Work item: Each line from the opening of the listing below through the line that contains "In this cell" is to be output exactly as written.

···

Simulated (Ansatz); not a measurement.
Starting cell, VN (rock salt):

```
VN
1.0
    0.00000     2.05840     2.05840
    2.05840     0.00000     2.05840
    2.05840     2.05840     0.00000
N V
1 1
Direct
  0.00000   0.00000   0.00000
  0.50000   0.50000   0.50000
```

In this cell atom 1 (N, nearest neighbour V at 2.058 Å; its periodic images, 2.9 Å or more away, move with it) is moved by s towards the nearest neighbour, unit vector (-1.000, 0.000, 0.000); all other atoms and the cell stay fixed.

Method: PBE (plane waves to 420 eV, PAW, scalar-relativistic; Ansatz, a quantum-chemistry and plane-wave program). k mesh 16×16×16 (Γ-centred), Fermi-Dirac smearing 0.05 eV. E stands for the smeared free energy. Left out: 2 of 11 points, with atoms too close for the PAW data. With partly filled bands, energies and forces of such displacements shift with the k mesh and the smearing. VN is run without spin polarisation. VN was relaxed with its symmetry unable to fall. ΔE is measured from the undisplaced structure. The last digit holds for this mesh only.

···

Answer area:
Simulated (Ansatz); not a measurement.
Starting cell, VN (rock salt):

```
VN
1.0
    0.00000     2.05840     2.05840
    2.05840     0.00000     2.05840
    2.05840     2.05840     0.00000
N V
1 1
Direct
  0.00000   0.00000   0.00000
  0.50000   0.50000   0.50000
```

In this cell atom 1 (N, nearest neighbour V at 2.058 Å; its periodic images, 2.9 Å or more away, move with it) is moved by s towards the nearest neighbour, unit vector (-1.000, 0.000, 0.000); all other atoms and the cell stay fixed.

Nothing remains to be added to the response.